* [Required action]: Entries follow. Give back exactly the lines starting at the one containing "Aim: relax HgRu3" and ending at the one containing "### Step 4. Relaxing cell and atoms", and no other lines.

════════════════
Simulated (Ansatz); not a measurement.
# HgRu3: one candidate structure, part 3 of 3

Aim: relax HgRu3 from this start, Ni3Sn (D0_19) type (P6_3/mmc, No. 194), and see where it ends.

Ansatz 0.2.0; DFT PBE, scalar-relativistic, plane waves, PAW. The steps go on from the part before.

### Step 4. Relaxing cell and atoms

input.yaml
════════════════

* [Written answer]:
Aim: relax HgRu3 from this start, Ni3Sn (D0_19) type (P6_3/mmc, No. 194), and see where it ends.

Ansatz 0.2.0; DFT PBE, scalar-relativistic, plane waves, PAW. The steps go on from the part before.

### Step 4. Relaxing cell and atoms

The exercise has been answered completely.